### TASK ITEM:
Set down all the lines below, each one exactly as shown.

### DATASET CONTENT:
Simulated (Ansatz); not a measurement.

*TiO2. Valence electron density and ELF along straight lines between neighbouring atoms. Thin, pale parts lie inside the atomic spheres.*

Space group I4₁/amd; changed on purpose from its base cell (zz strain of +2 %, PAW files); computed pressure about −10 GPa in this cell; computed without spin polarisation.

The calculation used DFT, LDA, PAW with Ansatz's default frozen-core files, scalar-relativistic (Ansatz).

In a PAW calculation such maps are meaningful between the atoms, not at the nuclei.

### TASK RESPONSE:
Simulated (Ansatz); not a measurement.

*TiO2. Valence electron density and ELF along straight lines between neighbouring atoms. Thin, pale parts lie inside the atomic spheres.*

Space group I4₁/amd; changed on purpose from its base cell (zz strain of +2 %, PAW files); computed pressure about −10 GPa in this cell; computed without spin polarisation.

The calculation used DFT, LDA, PAW with Ansatz's default frozen-core files, scalar-relativistic (Ansatz).

In a PAW calculation such maps are meaningful between the atoms, not at the nuclei.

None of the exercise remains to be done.